|---|
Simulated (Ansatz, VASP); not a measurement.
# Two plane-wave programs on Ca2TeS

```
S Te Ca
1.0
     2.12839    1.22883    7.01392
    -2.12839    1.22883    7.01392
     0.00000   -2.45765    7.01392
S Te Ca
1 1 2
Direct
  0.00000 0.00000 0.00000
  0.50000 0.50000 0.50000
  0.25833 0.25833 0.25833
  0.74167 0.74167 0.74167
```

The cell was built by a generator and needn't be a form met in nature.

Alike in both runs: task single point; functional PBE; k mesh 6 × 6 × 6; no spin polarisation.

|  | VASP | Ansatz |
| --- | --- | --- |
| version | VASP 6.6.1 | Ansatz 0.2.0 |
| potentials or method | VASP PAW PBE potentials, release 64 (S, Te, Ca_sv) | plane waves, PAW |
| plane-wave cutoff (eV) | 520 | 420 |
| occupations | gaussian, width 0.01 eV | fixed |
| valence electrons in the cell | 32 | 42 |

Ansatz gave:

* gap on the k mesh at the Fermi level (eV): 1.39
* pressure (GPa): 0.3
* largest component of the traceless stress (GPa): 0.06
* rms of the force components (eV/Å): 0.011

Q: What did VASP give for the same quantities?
|---|

» **Activity**
Look back at the data above. Transcribe exactly the lines starting at the line that contains "VASP | Ansatz |" and ending at the line that contains "pressure (GPa): 0.3".

» **Response area**
|  | VASP | Ansatz |
| --- | --- | --- |
| version | VASP 6.6.1 | Ansatz 0.2.0 |
| potentials or method | VASP PAW PBE potentials, release 64 (S, Te, Ca_sv) | plane waves, PAW |
| plane-wave cutoff (eV) | 520 | 420 |
| occupations | gaussian, width 0.01 eV | fixed |
| valence electrons in the cell | 32 | 42 |

Ansatz gave:

* gap on the k mesh at the Fermi level (eV): 1.39
* pressure (GPa): 0.3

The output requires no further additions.